Work item - Beneath this line are the data; copy exactly the part of them that opens with the line containing "Frames of a" and closes with the line containing "along the run?**", and only that part.

+++ Extracted information
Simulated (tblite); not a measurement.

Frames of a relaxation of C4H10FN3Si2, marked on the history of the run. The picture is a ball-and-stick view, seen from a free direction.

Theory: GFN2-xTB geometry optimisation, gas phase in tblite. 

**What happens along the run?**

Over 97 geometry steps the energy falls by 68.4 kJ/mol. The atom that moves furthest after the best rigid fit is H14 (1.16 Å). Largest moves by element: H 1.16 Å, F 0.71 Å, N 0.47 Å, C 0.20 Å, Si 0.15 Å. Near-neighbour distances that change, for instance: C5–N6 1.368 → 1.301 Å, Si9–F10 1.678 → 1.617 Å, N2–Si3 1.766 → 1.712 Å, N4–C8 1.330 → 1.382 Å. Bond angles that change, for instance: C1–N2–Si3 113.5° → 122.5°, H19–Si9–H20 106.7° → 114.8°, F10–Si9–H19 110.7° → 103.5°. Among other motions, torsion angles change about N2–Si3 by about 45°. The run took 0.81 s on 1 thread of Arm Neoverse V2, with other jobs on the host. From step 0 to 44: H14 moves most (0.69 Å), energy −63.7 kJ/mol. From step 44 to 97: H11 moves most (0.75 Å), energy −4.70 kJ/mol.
++++++

Problem solution -
Frames of a relaxation of C4H10FN3Si2, marked on the history of the run. The picture is a ball-and-stick view, seen from a free direction.

Theory: GFN2-xTB geometry optimisation, gas phase in tblite. 

**What happens along the run?**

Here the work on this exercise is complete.